■ Work instruction
The records follow. Print, word for word, the first line through the "waves, PAW |" line.

(Beginning of Data)

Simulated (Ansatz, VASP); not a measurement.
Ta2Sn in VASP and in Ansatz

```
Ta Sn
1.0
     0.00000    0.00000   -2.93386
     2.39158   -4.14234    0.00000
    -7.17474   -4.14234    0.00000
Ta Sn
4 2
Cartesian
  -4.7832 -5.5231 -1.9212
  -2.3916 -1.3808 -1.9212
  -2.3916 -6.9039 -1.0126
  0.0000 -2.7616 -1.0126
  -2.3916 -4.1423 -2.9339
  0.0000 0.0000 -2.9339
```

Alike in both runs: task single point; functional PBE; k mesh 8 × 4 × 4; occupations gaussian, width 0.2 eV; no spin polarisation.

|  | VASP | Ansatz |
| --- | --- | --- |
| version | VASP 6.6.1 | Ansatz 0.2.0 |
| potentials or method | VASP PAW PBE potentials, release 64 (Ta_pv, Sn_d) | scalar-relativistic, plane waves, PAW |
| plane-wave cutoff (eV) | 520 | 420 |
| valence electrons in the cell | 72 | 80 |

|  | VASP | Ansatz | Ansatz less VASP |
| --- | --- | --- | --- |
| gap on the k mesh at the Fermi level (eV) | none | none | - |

(End of Data)

■ Exercise response
Simulated (Ansatz, VASP); not a measurement.
Ta2Sn in VASP and in Ansatz

```
Ta Sn
1.0
     0.00000    0.00000   -2.93386
     2.39158   -4.14234    0.00000
    -7.17474   -4.14234    0.00000
Ta Sn
4 2
Cartesian
  -4.7832 -5.5231 -1.9212
  -2.3916 -1.3808 -1.9212
  -2.3916 -6.9039 -1.0126
  0.0000 -2.7616 -1.0126
  -2.3916 -4.1423 -2.9339
  0.0000 0.0000 -2.9339
```

Alike in both runs: task single point; functional PBE; k mesh 8 × 4 × 4; occupations gaussian, width 0.2 eV; no spin polarisation.

|  | VASP | Ansatz |
| --- | --- | --- |
| version | VASP 6.6.1 | Ansatz 0.2.0 |
| potentials or method | VASP PAW PBE potentials, release 64 (Ta_pv, Sn_d) | scalar-relativistic, plane waves, PAW |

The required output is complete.